§ Stored data:
- - -

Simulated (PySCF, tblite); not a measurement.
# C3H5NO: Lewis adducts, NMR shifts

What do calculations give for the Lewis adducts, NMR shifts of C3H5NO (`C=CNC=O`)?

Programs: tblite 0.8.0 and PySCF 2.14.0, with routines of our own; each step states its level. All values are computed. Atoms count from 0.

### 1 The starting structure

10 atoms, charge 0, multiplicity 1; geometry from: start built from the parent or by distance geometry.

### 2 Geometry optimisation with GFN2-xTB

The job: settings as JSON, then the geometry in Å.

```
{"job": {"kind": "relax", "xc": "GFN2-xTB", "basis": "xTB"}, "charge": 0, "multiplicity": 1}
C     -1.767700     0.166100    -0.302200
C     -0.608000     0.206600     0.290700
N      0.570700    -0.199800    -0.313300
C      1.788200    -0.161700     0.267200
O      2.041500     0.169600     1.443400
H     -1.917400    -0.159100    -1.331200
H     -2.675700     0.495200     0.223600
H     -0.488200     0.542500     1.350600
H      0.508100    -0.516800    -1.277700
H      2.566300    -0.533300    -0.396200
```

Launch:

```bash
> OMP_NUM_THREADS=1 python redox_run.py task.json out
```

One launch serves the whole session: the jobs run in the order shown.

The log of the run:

- - -

§ Task item:
Transcribe the listing from start to finish, exactly as given.

§ Worked solution:
Simulated (PySCF, tblite); not a measurement.
# C3H5NO: Lewis adducts, NMR shifts

What do calculations give for the Lewis adducts, NMR shifts of C3H5NO (`C=CNC=O`)?

Programs: tblite 0.8.0 and PySCF 2.14.0, with routines of our own; each step states its level. All values are computed. Atoms count from 0.

### 1 The starting structure

10 atoms, charge 0, multiplicity 1; geometry from: start built from the parent or by distance geometry.

### 2 Geometry optimisation with GFN2-xTB

The job: settings as JSON, then the geometry in Å.

```
{"job": {"kind": "relax", "xc": "GFN2-xTB", "basis": "xTB"}, "charge": 0, "multiplicity": 1}
C     -1.767700     0.166100    -0.302200
C     -0.608000     0.206600     0.290700
N      0.570700    -0.199800    -0.313300
C      1.788200    -0.161700     0.267200
O      2.041500     0.169600     1.443400
H     -1.917400    -0.159100    -1.331200
H     -2.675700     0.495200     0.223600
H     -0.488200     0.542500     1.350600
H      0.508100    -0.516800    -1.277700
H      2.566300    -0.533300    -0.396200
```

Launch:

```bash
> OMP_NUM_THREADS=1 python redox_run.py task.json out
```

One launch serves the whole session: the jobs run in the order shown.

The log of the run:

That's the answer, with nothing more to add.